INFORMATION SHOWN
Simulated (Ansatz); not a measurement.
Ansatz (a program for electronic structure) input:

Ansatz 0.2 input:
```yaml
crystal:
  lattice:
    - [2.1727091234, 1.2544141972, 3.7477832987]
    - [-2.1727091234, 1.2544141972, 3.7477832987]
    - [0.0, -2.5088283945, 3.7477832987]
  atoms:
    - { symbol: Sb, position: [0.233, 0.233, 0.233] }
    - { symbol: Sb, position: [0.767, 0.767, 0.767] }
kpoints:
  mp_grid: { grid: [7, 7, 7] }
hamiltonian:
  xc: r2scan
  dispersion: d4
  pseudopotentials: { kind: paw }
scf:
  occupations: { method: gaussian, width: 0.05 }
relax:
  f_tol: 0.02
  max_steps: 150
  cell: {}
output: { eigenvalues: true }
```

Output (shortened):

ACTIVITY
Each line in the material above must be retyped without alteration.

EXERCISE ANSWER
Simulated (Ansatz); not a measurement.
Ansatz (a program for electronic structure) input:

Ansatz 0.2 input:
```yaml
crystal:
  lattice:
    - [2.1727091234, 1.2544141972, 3.7477832987]
    - [-2.1727091234, 1.2544141972, 3.7477832987]
    - [0.0, -2.5088283945, 3.7477832987]
  atoms:
    - { symbol: Sb, position: [0.233, 0.233, 0.233] }
    - { symbol: Sb, position: [0.767, 0.767, 0.767] }
kpoints:
  mp_grid: { grid: [7, 7, 7] }
hamiltonian:
  xc: r2scan
  dispersion: d4
  pseudopotentials: { kind: paw }
scf:
  occupations: { method: gaussian, width: 0.05 }
relax:
  f_tol: 0.02
  max_steps: 150
  cell: {}
output: { eigenvalues: true }
```

Output (shortened):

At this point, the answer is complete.